--------
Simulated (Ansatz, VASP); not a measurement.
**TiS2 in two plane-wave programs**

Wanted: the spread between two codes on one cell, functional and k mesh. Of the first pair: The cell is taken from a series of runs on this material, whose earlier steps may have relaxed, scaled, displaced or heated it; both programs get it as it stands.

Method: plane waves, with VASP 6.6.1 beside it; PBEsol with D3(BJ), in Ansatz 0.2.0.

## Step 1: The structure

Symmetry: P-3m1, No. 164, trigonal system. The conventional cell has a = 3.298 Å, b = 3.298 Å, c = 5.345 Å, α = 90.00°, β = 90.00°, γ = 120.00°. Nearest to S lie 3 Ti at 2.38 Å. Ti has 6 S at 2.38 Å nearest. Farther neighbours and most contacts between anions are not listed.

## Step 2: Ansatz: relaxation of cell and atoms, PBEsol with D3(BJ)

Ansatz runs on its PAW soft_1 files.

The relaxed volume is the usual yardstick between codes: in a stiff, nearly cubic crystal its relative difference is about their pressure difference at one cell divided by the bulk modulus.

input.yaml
--------

■ **ACTION ITEM**: Return exactly, and only, the lines from the start of the listing through the line with "The relaxed volume".

■ **TASK RESPONSE**:
Simulated (Ansatz, VASP); not a measurement.
**TiS2 in two plane-wave programs**

Wanted: the spread between two codes on one cell, functional and k mesh. Of the first pair: The cell is taken from a series of runs on this material, whose earlier steps may have relaxed, scaled, displaced or heated it; both programs get it as it stands.

Method: plane waves, with VASP 6.6.1 beside it; PBEsol with D3(BJ), in Ansatz 0.2.0.

## Step 1: The structure

Symmetry: P-3m1, No. 164, trigonal system. The conventional cell has a = 3.298 Å, b = 3.298 Å, c = 5.345 Å, α = 90.00°, β = 90.00°, γ = 120.00°. Nearest to S lie 3 Ti at 2.38 Å. Ti has 6 S at 2.38 Å nearest. Farther neighbours and most contacts between anions are not listed.

## Step 2: Ansatz: relaxation of cell and atoms, PBEsol with D3(BJ)

Ansatz runs on its PAW soft_1 files.

The relaxed volume is the usual yardstick between codes: in a stiff, nearly cubic crystal its relative difference is about their pressure difference at one cell divided by the bulk modulus.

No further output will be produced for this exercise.